--

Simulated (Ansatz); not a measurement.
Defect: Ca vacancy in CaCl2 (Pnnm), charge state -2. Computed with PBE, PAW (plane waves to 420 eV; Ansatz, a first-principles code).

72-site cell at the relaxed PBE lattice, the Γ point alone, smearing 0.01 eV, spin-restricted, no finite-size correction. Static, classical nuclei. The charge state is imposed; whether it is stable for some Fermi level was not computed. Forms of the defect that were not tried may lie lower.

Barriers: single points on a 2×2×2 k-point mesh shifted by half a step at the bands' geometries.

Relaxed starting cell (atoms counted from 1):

--

Activity =>
Copy nothing beyond the line containing "Barriers: single points". Transcribe exactly from the first line of the entries down to that line, inclusive.

Exercise result =>
Simulated (Ansatz); not a measurement.
Defect: Ca vacancy in CaCl2 (Pnnm), charge state -2. Computed with PBE, PAW (plane waves to 420 eV; Ansatz, a first-principles code).

72-site cell at the relaxed PBE lattice, the Γ point alone, smearing 0.01 eV, spin-restricted, no finite-size correction. Static, classical nuclei. The charge state is imposed; whether it is stable for some Fermi level was not computed. Forms of the defect that were not tried may lie lower.

Barriers: single points on a 2×2×2 k-point mesh shifted by half a step at the bands' geometries.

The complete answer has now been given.